* Task item *
In the material below, find the line with "Nuclear shieldings: PBE0/pcSseg-1**" and the line with "The driver reads", then output those two lines and every line between them, exactly.

* Data shown *
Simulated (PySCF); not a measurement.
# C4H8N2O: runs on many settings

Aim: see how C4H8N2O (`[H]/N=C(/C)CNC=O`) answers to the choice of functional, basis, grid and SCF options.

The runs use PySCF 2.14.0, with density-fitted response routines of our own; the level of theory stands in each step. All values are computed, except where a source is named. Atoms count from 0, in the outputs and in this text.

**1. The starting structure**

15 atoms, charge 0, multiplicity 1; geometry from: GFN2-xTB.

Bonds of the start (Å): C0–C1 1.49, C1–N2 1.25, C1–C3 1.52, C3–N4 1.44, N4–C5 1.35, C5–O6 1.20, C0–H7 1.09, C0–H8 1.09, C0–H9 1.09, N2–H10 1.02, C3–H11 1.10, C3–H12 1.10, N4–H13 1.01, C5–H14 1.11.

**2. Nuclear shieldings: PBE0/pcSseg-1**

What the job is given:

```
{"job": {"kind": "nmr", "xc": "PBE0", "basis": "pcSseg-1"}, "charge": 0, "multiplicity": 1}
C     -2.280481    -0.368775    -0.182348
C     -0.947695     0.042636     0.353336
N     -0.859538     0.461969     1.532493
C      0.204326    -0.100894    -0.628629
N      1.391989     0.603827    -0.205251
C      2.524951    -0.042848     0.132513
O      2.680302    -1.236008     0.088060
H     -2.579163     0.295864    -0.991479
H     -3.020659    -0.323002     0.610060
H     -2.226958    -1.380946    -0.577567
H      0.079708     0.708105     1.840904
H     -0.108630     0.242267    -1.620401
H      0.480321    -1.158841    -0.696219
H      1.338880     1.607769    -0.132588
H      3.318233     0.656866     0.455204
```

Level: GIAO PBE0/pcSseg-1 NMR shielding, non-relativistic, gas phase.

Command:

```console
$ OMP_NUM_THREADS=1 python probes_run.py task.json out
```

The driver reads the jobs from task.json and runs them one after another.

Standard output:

* Answer area *
**2. Nuclear shieldings: PBE0/pcSseg-1**

What the job is given:

```
{"job": {"kind": "nmr", "xc": "PBE0", "basis": "pcSseg-1"}, "charge": 0, "multiplicity": 1}
C     -2.280481    -0.368775    -0.182348
C     -0.947695     0.042636     0.353336
N     -0.859538     0.461969     1.532493
C      0.204326    -0.100894    -0.628629
N      1.391989     0.603827    -0.205251
C      2.524951    -0.042848     0.132513
O      2.680302    -1.236008     0.088060
H     -2.579163     0.295864    -0.991479
H     -3.020659    -0.323002     0.610060
H     -2.226958    -1.380946    -0.577567
H      0.079708     0.708105     1.840904
H     -0.108630     0.242267    -1.620401
H      0.480321    -1.158841    -0.696219
H      1.338880     1.607769    -0.132588
H      3.318233     0.656866     0.455204
```

Level: GIAO PBE0/pcSseg-1 NMR shielding, non-relativistic, gas phase.

Command:

```console
$ OMP_NUM_THREADS=1 python probes_run.py task.json out
```

The driver reads the jobs from task.json and runs them one after another.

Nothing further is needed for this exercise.